----------------------------------------
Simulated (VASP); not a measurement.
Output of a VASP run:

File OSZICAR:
----------------------------------------

ASSIGNED TASK => Each line of the records above should be copied exactly.

RESPONSE =>
Simulated (VASP); not a measurement.
Output of a VASP run:

File OSZICAR:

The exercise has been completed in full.